[Data extract]
______
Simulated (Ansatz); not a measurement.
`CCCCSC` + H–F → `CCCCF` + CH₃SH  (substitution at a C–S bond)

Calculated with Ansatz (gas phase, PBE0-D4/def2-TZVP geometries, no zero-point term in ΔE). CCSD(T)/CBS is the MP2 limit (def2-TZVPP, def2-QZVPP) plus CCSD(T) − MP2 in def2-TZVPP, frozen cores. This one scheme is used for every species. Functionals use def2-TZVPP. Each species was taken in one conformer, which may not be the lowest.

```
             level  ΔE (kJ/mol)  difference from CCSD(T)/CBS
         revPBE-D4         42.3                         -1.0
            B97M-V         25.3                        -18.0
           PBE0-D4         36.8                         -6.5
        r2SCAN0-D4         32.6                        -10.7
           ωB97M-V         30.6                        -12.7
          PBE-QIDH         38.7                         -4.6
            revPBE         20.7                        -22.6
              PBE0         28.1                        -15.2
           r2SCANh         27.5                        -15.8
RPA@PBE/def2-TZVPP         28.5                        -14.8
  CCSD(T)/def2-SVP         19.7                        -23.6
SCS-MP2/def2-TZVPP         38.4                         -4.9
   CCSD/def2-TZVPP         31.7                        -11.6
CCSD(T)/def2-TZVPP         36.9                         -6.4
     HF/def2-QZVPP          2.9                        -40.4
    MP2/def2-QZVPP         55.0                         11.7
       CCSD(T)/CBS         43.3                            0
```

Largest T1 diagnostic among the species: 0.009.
______

Word for word, transcribe each of the entries above.

Simulated (Ansatz); not a measurement.
`CCCCSC` + H–F → `CCCCF` + CH₃SH  (substitution at a C–S bond)

Calculated with Ansatz (gas phase, PBE0-D4/def2-TZVP geometries, no zero-point term in ΔE). CCSD(T)/CBS is the MP2 limit (def2-TZVPP, def2-QZVPP) plus CCSD(T) − MP2 in def2-TZVPP, frozen cores. This one scheme is used for every species. Functionals use def2-TZVPP. Each species was taken in one conformer, which may not be the lowest.

```
             level  ΔE (kJ/mol)  difference from CCSD(T)/CBS
         revPBE-D4         42.3                         -1.0
            B97M-V         25.3                        -18.0
           PBE0-D4         36.8                         -6.5
        r2SCAN0-D4         32.6                        -10.7
           ωB97M-V         30.6                        -12.7
          PBE-QIDH         38.7                         -4.6
            revPBE         20.7                        -22.6
              PBE0         28.1                        -15.2
           r2SCANh         27.5                        -15.8
RPA@PBE/def2-TZVPP         28.5                        -14.8
  CCSD(T)/def2-SVP         19.7                        -23.6
SCS-MP2/def2-TZVPP         38.4                         -4.9
   CCSD/def2-TZVPP         31.7                        -11.6
CCSD(T)/def2-TZVPP         36.9                         -6.4
     HF/def2-QZVPP          2.9                        -40.4
    MP2/def2-QZVPP         55.0                         11.7
       CCSD(T)/CBS         43.3                            0
```

Largest T1 diagnostic among the species: 0.009.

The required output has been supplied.